*Brief*. Please restate verbatim the lines that open the listing below, ending with the line in which "List the band" occurs.

===== Data =====
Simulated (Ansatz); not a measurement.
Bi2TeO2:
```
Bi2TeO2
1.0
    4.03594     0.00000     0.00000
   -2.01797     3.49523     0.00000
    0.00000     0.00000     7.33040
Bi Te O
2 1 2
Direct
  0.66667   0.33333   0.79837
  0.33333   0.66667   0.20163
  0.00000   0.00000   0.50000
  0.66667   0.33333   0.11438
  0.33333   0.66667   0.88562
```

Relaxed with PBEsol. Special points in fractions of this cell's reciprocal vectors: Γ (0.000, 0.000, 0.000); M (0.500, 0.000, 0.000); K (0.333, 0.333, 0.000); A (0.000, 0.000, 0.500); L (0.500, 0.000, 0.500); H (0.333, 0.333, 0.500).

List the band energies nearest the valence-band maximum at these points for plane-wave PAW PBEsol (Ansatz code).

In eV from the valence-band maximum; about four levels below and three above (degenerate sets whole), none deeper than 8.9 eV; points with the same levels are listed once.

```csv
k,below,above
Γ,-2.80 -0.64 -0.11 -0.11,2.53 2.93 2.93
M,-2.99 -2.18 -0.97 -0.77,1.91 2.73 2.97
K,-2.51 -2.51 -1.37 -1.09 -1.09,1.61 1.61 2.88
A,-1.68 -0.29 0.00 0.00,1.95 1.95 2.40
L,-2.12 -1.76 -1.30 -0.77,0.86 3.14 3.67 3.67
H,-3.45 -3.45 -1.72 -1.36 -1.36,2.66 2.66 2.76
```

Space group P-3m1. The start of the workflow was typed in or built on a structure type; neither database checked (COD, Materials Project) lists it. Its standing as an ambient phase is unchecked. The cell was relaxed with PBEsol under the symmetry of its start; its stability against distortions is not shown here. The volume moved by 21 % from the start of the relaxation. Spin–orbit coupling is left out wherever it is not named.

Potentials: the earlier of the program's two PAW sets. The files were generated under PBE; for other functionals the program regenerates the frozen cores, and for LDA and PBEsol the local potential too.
=====

*Response*.
Simulated (Ansatz); not a measurement.
Bi2TeO2:
```
Bi2TeO2
1.0
    4.03594     0.00000     0.00000
   -2.01797     3.49523     0.00000
    0.00000     0.00000     7.33040
Bi Te O
2 1 2
Direct
  0.66667   0.33333   0.79837
  0.33333   0.66667   0.20163
  0.00000   0.00000   0.50000
  0.66667   0.33333   0.11438
  0.33333   0.66667   0.88562
```

Relaxed with PBEsol. Special points in fractions of this cell's reciprocal vectors: Γ (0.000, 0.000, 0.000); M (0.500, 0.000, 0.000); K (0.333, 0.333, 0.000); A (0.000, 0.000, 0.500); L (0.500, 0.000, 0.500); H (0.333, 0.333, 0.500).

List the band energies nearest the valence-band maximum at these points for plane-wave PAW PBEsol (Ansatz code).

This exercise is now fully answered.